◆ **Required action**: Only those lines running from the start of the listing below through the line that holds "LiSi₆₄, defect, 65" are to be written out, exactly and in full.

◆ **The data**:
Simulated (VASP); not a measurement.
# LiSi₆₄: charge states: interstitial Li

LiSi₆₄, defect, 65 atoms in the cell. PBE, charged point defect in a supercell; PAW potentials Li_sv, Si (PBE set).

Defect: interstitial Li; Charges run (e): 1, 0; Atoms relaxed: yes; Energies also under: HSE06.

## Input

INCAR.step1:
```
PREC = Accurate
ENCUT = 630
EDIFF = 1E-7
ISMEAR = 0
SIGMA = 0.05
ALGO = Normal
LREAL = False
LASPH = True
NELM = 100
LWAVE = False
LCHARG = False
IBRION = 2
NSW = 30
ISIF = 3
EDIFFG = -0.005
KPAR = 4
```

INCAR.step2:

◆ **Response box**:
Simulated (VASP); not a measurement.
# LiSi₆₄: charge states: interstitial Li

LiSi₆₄, defect, 65 atoms in the cell. PBE, charged point defect in a supercell; PAW potentials Li_sv, Si (PBE set).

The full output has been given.